— WORK ITEM —
Below are some records. Set each one down exactly as it reads.

— DATASET CONTENT —
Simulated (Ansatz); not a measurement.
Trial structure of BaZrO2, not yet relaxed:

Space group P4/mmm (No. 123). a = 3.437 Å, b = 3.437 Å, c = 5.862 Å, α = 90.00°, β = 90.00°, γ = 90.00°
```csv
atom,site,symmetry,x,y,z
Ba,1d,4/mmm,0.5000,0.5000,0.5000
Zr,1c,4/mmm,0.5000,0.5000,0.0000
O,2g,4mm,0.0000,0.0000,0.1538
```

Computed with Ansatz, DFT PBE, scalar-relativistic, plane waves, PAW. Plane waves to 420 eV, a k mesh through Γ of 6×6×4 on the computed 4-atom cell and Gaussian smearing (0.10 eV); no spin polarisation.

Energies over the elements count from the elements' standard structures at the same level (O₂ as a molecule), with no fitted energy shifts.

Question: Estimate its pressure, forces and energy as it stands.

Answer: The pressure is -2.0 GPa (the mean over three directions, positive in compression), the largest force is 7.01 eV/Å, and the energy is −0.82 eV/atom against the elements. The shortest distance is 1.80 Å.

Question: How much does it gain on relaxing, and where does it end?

— RESULT —
Simulated (Ansatz); not a measurement.
Trial structure of BaZrO2, not yet relaxed:

Space group P4/mmm (No. 123). a = 3.437 Å, b = 3.437 Å, c = 5.862 Å, α = 90.00°, β = 90.00°, γ = 90.00°
```csv
atom,site,symmetry,x,y,z
Ba,1d,4/mmm,0.5000,0.5000,0.5000
Zr,1c,4/mmm,0.5000,0.5000,0.0000
O,2g,4mm,0.0000,0.0000,0.1538
```

Computed with Ansatz, DFT PBE, scalar-relativistic, plane waves, PAW. Plane waves to 420 eV, a k mesh through Γ of 6×6×4 on the computed 4-atom cell and Gaussian smearing (0.10 eV); no spin polarisation.

Energies over the elements count from the elements' standard structures at the same level (O₂ as a molecule), with no fitted energy shifts.

Question: Estimate its pressure, forces and energy as it stands.

Answer: The pressure is -2.0 GPa (the mean over three directions, positive in compression), the largest force is 7.01 eV/Å, and the energy is −0.82 eV/atom against the elements. The shortest distance is 1.80 Å.

Question: How much does it gain on relaxing, and where does it end?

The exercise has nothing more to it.